Extracted material
· · · · ·

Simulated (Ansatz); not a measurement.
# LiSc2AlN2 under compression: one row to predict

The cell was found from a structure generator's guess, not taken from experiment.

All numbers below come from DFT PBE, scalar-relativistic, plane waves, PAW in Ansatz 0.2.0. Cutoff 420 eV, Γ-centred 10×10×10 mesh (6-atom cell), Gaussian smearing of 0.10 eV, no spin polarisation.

· · · · ·

Activity
A complete and exact repetition of the entries is required.

Task solution
Simulated (Ansatz); not a measurement.
# LiSc2AlN2 under compression: one row to predict

The cell was found from a structure generator's guess, not taken from experiment.

All numbers below come from DFT PBE, scalar-relativistic, plane waves, PAW in Ansatz 0.2.0. Cutoff 420 eV, Γ-centred 10×10×10 mesh (6-atom cell), Gaussian smearing of 0.10 eV, no spin polarisation.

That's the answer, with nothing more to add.